Exactly as written, copy the lines that run from the start of the data below to the line containing "These are results", both ends included.

### Information
····················
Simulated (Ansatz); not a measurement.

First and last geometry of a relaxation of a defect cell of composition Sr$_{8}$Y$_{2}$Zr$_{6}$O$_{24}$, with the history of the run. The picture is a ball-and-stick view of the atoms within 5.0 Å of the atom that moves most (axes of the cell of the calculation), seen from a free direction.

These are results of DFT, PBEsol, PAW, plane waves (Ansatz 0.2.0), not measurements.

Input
····················

### Written reply
Simulated (Ansatz); not a measurement.

First and last geometry of a relaxation of a defect cell of composition Sr$_{8}$Y$_{2}$Zr$_{6}$O$_{24}$, with the history of the run. The picture is a ball-and-stick view of the atoms within 5.0 Å of the atom that moves most (axes of the cell of the calculation), seen from a free direction.

These are results of DFT, PBEsol, PAW, plane waves (Ansatz 0.2.0), not measurements.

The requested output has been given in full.